→ **Source material**
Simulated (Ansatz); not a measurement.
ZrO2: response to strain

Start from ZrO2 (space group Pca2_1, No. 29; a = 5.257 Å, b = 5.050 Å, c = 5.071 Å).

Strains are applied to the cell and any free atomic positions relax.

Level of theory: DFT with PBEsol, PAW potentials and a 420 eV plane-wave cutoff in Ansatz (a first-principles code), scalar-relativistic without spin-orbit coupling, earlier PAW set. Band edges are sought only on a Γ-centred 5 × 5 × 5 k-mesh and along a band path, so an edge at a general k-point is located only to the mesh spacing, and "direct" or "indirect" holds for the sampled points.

→ **Exercise**
The output should match the records above exactly, line for line.

→ **Written answer**
Simulated (Ansatz); not a measurement.
ZrO2: response to strain

Start from ZrO2 (space group Pca2_1, No. 29; a = 5.257 Å, b = 5.050 Å, c = 5.071 Å).

Strains are applied to the cell and any free atomic positions relax.

Level of theory: DFT with PBEsol, PAW potentials and a 420 eV plane-wave cutoff in Ansatz (a first-principles code), scalar-relativistic without spin-orbit coupling, earlier PAW set. Band edges are sought only on a Γ-centred 5 × 5 × 5 k-mesh and along a band path, so an edge at a general k-point is located only to the mesh spacing, and "direct" or "indirect" holds for the sampled points.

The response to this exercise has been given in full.